◆ Action item ◆
With no additions or omissions, print the listing that follows.

◆ Given entries ◆

--------

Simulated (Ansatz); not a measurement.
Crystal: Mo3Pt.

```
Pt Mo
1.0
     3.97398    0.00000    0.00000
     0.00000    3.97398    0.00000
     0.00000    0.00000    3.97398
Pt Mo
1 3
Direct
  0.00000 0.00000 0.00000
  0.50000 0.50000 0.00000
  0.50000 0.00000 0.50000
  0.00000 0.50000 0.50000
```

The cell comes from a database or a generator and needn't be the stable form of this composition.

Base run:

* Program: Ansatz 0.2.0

--------

◆ Task output ◆
Simulated (Ansatz); not a measurement.
Crystal: Mo3Pt.

```
Pt Mo
1.0
     3.97398    0.00000    0.00000
     0.00000    3.97398    0.00000
     0.00000    0.00000    3.97398
Pt Mo
1 3
Direct
  0.00000 0.00000 0.00000
  0.50000 0.50000 0.00000
  0.50000 0.00000 0.50000
  0.00000 0.50000 0.50000
```

The cell comes from a database or a generator and needn't be the stable form of this composition.

Base run:

* Program: Ansatz 0.2.0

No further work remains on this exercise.